══ SUPPLIED ENTRIES ══
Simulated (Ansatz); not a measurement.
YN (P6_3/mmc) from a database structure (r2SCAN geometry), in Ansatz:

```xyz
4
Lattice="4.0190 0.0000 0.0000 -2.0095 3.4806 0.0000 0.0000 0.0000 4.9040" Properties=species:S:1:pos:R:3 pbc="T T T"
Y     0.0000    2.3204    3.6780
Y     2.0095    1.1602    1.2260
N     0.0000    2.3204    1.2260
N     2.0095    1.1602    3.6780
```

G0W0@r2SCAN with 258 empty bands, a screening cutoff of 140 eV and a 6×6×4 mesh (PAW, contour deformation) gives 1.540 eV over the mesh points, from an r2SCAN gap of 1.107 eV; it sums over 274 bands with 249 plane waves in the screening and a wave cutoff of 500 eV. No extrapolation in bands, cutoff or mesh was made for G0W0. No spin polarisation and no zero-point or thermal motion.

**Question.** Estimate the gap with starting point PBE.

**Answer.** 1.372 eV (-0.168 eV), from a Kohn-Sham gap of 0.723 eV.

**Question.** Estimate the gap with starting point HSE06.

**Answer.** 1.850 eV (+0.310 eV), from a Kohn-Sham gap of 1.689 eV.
═══

> ACTIVITY:
Write the listing out once more, keeping each word as it is.

> ANSWER SPACE:
Simulated (Ansatz); not a measurement.
YN (P6_3/mmc) from a database structure (r2SCAN geometry), in Ansatz:

```xyz
4
Lattice="4.0190 0.0000 0.0000 -2.0095 3.4806 0.0000 0.0000 0.0000 4.9040" Properties=species:S:1:pos:R:3 pbc="T T T"
Y     0.0000    2.3204    3.6780
Y     2.0095    1.1602    1.2260
N     0.0000    2.3204    1.2260
N     2.0095    1.1602    3.6780
```

G0W0@r2SCAN with 258 empty bands, a screening cutoff of 140 eV and a 6×6×4 mesh (PAW, contour deformation) gives 1.540 eV over the mesh points, from an r2SCAN gap of 1.107 eV; it sums over 274 bands with 249 plane waves in the screening and a wave cutoff of 500 eV. No extrapolation in bands, cutoff or mesh was made for G0W0. No spin polarisation and no zero-point or thermal motion.

**Question.** Estimate the gap with starting point PBE.

**Answer.** 1.372 eV (-0.168 eV), from a Kohn-Sham gap of 0.723 eV.

**Question.** Estimate the gap with starting point HSE06.

**Answer.** 1.850 eV (+0.310 eV), from a Kohn-Sham gap of 1.689 eV.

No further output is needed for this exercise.